● Action item
Once the line containing "5 atoms, charge 0, spin multiplicity 1." has been written out, stop; until then, restate each line of the entries below word for word from the first.

● Provided records
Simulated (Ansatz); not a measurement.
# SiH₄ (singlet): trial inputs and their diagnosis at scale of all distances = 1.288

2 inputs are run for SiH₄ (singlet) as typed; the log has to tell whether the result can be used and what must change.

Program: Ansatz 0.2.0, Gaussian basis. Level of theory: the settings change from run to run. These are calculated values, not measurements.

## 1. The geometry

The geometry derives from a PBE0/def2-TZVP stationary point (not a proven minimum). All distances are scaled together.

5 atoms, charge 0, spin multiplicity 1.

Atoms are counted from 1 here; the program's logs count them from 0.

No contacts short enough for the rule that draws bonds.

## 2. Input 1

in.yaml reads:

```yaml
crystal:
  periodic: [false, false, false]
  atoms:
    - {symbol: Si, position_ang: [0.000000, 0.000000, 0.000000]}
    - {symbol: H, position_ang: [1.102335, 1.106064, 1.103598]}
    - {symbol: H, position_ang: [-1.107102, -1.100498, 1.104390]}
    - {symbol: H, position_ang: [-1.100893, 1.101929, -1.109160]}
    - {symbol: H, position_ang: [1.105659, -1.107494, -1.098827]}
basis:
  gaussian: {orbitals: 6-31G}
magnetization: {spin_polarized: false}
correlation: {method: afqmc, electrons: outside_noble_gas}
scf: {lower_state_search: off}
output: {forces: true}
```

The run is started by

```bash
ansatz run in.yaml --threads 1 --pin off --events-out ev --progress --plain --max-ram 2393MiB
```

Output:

● Answer area
Simulated (Ansatz); not a measurement.
# SiH₄ (singlet): trial inputs and their diagnosis at scale of all distances = 1.288

2 inputs are run for SiH₄ (singlet) as typed; the log has to tell whether the result can be used and what must change.

Program: Ansatz 0.2.0, Gaussian basis. Level of theory: the settings change from run to run. These are calculated values, not measurements.

## 1. The geometry

The geometry derives from a PBE0/def2-TZVP stationary point (not a proven minimum). All distances are scaled together.

5 atoms, charge 0, spin multiplicity 1.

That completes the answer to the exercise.